--- Dataset extract Enclosed Below ---

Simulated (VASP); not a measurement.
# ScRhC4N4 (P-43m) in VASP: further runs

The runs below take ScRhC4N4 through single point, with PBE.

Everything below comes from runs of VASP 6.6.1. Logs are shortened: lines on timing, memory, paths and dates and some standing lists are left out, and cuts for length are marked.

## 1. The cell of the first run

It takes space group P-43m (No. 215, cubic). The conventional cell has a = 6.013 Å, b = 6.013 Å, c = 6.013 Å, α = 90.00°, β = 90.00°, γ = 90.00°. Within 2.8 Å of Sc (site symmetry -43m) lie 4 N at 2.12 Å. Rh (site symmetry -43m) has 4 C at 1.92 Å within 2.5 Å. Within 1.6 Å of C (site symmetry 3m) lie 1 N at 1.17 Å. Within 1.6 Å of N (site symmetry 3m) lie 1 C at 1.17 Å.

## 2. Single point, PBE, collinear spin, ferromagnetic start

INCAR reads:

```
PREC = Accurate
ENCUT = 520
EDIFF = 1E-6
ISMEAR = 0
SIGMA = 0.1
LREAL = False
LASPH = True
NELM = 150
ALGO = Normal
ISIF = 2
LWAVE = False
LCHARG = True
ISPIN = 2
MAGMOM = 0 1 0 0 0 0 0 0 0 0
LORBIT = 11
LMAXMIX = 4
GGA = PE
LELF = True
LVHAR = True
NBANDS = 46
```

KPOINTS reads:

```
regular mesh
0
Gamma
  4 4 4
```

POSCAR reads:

--- End of Enclosed Dataset extract ---

**Requirement:** Each line of the listing should be copied exactly.

**Task result:**
Simulated (VASP); not a measurement.
# ScRhC4N4 (P-43m) in VASP: further runs

The runs below take ScRhC4N4 through single point, with PBE.

Everything below comes from runs of VASP 6.6.1. Logs are shortened: lines on timing, memory, paths and dates and some standing lists are left out, and cuts for length are marked.

## 1. The cell of the first run

It takes space group P-43m (No. 215, cubic). The conventional cell has a = 6.013 Å, b = 6.013 Å, c = 6.013 Å, α = 90.00°, β = 90.00°, γ = 90.00°. Within 2.8 Å of Sc (site symmetry -43m) lie 4 N at 2.12 Å. Rh (site symmetry -43m) has 4 C at 1.92 Å within 2.5 Å. Within 1.6 Å of C (site symmetry 3m) lie 1 N at 1.17 Å. Within 1.6 Å of N (site symmetry 3m) lie 1 C at 1.17 Å.

## 2. Single point, PBE, collinear spin, ferromagnetic start

INCAR reads:

```
PREC = Accurate
ENCUT = 520
EDIFF = 1E-6
ISMEAR = 0
SIGMA = 0.1
LREAL = False
LASPH = True
NELM = 150
ALGO = Normal
ISIF = 2
LWAVE = False
LCHARG = True
ISPIN = 2
MAGMOM = 0 1 0 0 0 0 0 0 0 0
LORBIT = 11
LMAXMIX = 4
GGA = PE
LELF = True
LVHAR = True
NBANDS = 46
```

KPOINTS reads:

```
regular mesh
0
Gamma
  4 4 4
```

POSCAR reads:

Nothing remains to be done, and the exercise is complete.